* [Requirement]: Give back exactly the first lines of the entries below, through the line with "Computed with DFT".

* [Extracted information]:
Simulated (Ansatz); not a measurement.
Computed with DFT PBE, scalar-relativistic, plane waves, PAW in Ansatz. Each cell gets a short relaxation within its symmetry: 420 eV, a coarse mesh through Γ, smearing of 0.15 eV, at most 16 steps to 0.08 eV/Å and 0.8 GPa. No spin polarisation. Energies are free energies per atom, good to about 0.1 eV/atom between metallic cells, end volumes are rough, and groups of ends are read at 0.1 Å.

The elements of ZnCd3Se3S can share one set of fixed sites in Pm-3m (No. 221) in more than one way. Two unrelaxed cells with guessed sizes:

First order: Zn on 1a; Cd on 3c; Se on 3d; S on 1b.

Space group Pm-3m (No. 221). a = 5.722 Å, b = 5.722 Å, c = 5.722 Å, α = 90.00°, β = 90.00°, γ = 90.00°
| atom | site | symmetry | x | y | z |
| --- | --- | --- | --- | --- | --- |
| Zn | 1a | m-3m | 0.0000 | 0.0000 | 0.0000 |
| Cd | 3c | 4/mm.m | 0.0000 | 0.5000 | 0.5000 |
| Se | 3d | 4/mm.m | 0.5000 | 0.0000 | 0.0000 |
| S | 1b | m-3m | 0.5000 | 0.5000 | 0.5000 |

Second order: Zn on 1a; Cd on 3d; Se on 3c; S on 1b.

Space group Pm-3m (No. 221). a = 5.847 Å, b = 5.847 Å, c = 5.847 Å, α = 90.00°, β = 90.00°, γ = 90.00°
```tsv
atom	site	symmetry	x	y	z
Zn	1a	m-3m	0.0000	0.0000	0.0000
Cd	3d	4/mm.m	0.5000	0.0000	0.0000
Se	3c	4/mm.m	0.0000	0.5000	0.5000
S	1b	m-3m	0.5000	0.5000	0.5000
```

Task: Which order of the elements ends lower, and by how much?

* [Worked solution]:
Simulated (Ansatz); not a measurement.
Computed with DFT PBE, scalar-relativistic, plane waves, PAW in Ansatz. Each cell gets a short relaxation within its symmetry: 420 eV, a coarse mesh through Γ, smearing of 0.15 eV, at most 16 steps to 0.08 eV/Å and 0.8 GPa. No spin polarisation. Energies are free energies per atom, good to about 0.1 eV/atom between metallic cells, end volumes are rough, and groups of ends are read at 0.1 Å.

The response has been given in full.